--- Provided records Enclosed Below ---
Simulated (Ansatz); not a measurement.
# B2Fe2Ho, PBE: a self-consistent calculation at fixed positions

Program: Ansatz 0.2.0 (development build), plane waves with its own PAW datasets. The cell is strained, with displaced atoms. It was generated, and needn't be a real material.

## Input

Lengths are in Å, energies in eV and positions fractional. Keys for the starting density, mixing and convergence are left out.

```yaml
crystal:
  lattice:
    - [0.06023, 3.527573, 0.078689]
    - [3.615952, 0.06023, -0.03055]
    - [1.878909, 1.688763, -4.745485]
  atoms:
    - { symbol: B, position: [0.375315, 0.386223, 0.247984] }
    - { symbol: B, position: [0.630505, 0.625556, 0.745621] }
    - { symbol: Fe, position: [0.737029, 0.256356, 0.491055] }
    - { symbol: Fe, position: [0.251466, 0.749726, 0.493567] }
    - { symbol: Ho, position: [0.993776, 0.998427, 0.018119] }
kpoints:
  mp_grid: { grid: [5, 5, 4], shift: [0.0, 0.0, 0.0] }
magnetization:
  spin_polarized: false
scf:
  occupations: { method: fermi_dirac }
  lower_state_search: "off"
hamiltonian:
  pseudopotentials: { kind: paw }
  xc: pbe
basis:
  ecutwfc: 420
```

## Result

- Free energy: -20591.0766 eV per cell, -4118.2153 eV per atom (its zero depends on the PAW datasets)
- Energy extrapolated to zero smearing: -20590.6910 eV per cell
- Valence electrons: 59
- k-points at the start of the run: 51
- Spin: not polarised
--- End of Enclosed Provided records ---

Reproduce the entire listing word for word.

→ **Response area**
Simulated (Ansatz); not a measurement.
# B2Fe2Ho, PBE: a self-consistent calculation at fixed positions

Program: Ansatz 0.2.0 (development build), plane waves with its own PAW datasets. The cell is strained, with displaced atoms. It was generated, and needn't be a real material.

## Input

Lengths are in Å, energies in eV and positions fractional. Keys for the starting density, mixing and convergence are left out.

```yaml
crystal:
  lattice:
    - [0.06023, 3.527573, 0.078689]
    - [3.615952, 0.06023, -0.03055]
    - [1.878909, 1.688763, -4.745485]
  atoms:
    - { symbol: B, position: [0.375315, 0.386223, 0.247984] }
    - { symbol: B, position: [0.630505, 0.625556, 0.745621] }
    - { symbol: Fe, position: [0.737029, 0.256356, 0.491055] }
    - { symbol: Fe, position: [0.251466, 0.749726, 0.493567] }
    - { symbol: Ho, position: [0.993776, 0.998427, 0.018119] }
kpoints:
  mp_grid: { grid: [5, 5, 4], shift: [0.0, 0.0, 0.0] }
magnetization:
  spin_polarized: false
scf:
  occupations: { method: fermi_dirac }
  lower_state_search: "off"
hamiltonian:
  pseudopotentials: { kind: paw }
  xc: pbe
basis:
  ecutwfc: 420
```

## Result

- Free energy: -20591.0766 eV per cell, -4118.2153 eV per atom (its zero depends on the PAW datasets)
- Energy extrapolated to zero smearing: -20590.6910 eV per cell
- Valence electrons: 59
- k-points at the start of the run: 51
- Spin: not polarised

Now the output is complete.